Top of INFORMATION GIVEN

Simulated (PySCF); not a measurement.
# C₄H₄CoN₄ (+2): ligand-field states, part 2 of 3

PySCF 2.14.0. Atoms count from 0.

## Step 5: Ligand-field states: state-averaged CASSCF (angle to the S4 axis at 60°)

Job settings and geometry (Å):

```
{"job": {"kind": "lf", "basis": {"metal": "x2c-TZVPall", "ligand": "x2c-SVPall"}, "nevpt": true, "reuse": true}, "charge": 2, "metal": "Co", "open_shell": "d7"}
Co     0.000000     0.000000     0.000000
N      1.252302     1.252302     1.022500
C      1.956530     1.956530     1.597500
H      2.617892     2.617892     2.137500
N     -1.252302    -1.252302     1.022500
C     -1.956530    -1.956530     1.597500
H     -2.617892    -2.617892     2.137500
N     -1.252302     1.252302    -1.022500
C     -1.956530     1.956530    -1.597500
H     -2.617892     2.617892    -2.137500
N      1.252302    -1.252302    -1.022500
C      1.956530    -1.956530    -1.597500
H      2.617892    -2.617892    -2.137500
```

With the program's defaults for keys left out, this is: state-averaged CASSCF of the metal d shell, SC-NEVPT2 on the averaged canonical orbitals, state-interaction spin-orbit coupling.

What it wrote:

Bottom of INFORMATION GIVEN

### REQUIRED ACTION
Please return the full listing exactly as it appears.

### WRITTEN ANSWER
Simulated (PySCF); not a measurement.
# C₄H₄CoN₄ (+2): ligand-field states, part 2 of 3

PySCF 2.14.0. Atoms count from 0.

## Step 5: Ligand-field states: state-averaged CASSCF (angle to the S4 axis at 60°)

Job settings and geometry (Å):

```
{"job": {"kind": "lf", "basis": {"metal": "x2c-TZVPall", "ligand": "x2c-SVPall"}, "nevpt": true, "reuse": true}, "charge": 2, "metal": "Co", "open_shell": "d7"}
Co     0.000000     0.000000     0.000000
N      1.252302     1.252302     1.022500
C      1.956530     1.956530     1.597500
H      2.617892     2.617892     2.137500
N     -1.252302    -1.252302     1.022500
C     -1.956530    -1.956530     1.597500
H     -2.617892    -2.617892     2.137500
N     -1.252302     1.252302    -1.022500
C     -1.956530     1.956530    -1.597500
H     -2.617892     2.617892    -2.137500
N      1.252302    -1.252302    -1.022500
C      1.956530    -1.956530    -1.597500
H      2.617892    -2.617892    -2.137500
```

With the program's defaults for keys left out, this is: state-averaged CASSCF of the metal d shell, SC-NEVPT2 on the averaged canonical orbitals, state-interaction spin-orbit coupling.

What it wrote:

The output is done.